**Extracted information**
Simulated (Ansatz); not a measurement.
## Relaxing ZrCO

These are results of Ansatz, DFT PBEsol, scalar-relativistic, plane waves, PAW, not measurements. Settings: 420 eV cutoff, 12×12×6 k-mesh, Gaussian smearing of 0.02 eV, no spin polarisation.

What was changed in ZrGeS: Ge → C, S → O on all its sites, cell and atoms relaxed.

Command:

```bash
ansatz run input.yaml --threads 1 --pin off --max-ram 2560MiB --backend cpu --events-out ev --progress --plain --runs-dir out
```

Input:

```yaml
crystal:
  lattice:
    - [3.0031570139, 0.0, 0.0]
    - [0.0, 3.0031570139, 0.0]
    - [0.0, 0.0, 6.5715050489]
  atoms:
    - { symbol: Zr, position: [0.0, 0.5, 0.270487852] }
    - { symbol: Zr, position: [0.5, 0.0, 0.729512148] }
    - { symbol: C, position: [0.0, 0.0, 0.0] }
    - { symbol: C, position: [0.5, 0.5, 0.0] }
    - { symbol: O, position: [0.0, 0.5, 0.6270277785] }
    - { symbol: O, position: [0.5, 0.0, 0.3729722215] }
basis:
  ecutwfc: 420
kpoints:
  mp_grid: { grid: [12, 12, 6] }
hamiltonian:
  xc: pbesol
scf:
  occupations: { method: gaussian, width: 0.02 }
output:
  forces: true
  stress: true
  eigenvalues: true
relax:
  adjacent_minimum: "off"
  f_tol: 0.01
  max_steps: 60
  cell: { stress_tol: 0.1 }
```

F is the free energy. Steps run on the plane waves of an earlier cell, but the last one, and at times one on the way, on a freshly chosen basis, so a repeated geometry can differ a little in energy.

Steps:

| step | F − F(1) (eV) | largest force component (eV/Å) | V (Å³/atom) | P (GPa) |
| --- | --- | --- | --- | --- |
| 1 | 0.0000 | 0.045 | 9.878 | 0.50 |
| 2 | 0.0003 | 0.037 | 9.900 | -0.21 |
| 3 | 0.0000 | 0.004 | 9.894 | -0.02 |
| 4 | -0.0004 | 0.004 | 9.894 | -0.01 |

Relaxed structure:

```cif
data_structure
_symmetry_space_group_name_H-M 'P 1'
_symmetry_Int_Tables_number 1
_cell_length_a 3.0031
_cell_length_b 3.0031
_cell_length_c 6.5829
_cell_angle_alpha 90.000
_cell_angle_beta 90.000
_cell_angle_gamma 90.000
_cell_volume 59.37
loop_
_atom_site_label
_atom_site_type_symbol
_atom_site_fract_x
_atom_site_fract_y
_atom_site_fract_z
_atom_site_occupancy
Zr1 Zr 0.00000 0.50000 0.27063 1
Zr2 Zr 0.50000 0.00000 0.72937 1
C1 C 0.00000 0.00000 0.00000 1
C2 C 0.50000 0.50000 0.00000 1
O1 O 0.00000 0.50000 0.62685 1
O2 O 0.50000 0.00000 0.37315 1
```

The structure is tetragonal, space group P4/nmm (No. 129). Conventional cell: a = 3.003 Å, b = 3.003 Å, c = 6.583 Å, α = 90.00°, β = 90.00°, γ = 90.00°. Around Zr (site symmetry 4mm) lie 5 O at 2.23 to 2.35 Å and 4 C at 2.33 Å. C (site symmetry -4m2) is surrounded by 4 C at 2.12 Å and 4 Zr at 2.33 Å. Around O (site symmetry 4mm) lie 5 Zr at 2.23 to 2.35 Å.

**Action item**
All that is wanted is the run of lines from the start of the data through the line containing "These are results", copied word for word.

**Written answer**
Simulated (Ansatz); not a measurement.
## Relaxing ZrCO

These are results of Ansatz, DFT PBEsol, scalar-relativistic, plane waves, PAW, not measurements. Settings: 420 eV cutoff, 12×12×6 k-mesh, Gaussian smearing of 0.02 eV, no spin polarisation.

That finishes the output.